- _REQUIREMENT_
Only one stretch of the data below is wanted: the lines from the one with "Stable condensed phases, one" through the one with "Problem. Give the row for 1100 K.", repeated exactly.

↓

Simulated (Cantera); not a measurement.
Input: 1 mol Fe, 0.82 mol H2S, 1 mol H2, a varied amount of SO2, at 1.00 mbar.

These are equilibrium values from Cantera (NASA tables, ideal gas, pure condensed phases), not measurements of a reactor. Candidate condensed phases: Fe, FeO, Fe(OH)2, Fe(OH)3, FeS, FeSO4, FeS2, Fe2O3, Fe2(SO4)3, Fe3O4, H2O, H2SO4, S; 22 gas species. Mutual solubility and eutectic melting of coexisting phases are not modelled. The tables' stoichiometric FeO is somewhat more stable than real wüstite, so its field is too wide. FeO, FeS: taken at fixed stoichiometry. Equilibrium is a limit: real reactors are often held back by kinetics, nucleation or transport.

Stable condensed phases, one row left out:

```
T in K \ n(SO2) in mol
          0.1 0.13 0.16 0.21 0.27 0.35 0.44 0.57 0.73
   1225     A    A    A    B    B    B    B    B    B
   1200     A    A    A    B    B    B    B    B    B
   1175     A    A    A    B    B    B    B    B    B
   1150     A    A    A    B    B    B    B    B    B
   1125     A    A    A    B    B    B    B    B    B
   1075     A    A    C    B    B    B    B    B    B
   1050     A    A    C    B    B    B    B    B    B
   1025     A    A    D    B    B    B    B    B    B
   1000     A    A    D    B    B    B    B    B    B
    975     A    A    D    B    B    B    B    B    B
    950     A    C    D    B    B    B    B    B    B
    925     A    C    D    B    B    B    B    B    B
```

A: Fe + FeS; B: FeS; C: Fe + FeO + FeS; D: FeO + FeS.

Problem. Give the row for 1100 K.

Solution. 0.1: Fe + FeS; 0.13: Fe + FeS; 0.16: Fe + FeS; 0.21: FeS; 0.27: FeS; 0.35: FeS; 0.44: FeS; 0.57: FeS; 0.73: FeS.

↑

- _YOUR RESPONSE_
Stable condensed phases, one row left out:

```
T in K \ n(SO2) in mol
          0.1 0.13 0.16 0.21 0.27 0.35 0.44 0.57 0.73
   1225     A    A    A    B    B    B    B    B    B
   1200     A    A    A    B    B    B    B    B    B
   1175     A    A    A    B    B    B    B    B    B
   1150     A    A    A    B    B    B    B    B    B
   1125     A    A    A    B    B    B    B    B    B
   1075     A    A    C    B    B    B    B    B    B
   1050     A    A    C    B    B    B    B    B    B
   1025     A    A    D    B    B    B    B    B    B
   1000     A    A    D    B    B    B    B    B    B
    975     A    A    D    B    B    B    B    B    B
    950     A    C    D    B    B    B    B    B    B
    925     A    C    D    B    B    B    B    B    B
```

A: Fe + FeS; B: FeS; C: Fe + FeO + FeS; D: FeO + FeS.

Problem. Give the row for 1100 K.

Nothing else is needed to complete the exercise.